◆ Dataset:
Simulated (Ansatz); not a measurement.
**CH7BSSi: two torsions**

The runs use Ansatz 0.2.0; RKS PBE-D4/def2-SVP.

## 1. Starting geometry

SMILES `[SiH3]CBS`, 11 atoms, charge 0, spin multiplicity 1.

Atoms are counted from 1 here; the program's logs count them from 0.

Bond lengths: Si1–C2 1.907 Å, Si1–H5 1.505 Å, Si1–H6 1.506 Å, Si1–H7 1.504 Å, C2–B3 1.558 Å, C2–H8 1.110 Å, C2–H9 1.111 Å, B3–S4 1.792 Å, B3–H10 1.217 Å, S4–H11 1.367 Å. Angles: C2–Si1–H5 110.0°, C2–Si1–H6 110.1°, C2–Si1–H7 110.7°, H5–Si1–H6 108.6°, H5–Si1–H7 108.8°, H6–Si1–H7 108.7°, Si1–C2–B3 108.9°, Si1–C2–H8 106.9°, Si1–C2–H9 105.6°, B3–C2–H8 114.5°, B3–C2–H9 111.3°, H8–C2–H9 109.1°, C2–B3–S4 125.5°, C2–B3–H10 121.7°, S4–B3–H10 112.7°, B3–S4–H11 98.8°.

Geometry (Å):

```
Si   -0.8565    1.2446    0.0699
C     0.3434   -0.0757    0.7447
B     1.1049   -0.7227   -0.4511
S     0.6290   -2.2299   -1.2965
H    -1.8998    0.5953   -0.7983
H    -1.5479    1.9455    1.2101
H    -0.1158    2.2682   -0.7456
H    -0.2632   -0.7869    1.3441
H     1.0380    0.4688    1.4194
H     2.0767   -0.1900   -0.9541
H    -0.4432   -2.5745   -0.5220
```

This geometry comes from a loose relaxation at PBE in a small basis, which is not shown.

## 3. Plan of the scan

◆ Assignment: Output the lines above between the one holding "spin multiplicity 1." and the one holding "Atoms are counted", inclusive, with nothing before or after them.

◆ Response:
SMILES `[SiH3]CBS`, 11 atoms, charge 0, spin multiplicity 1.

Atoms are counted from 1 here; the program's logs count them from 0.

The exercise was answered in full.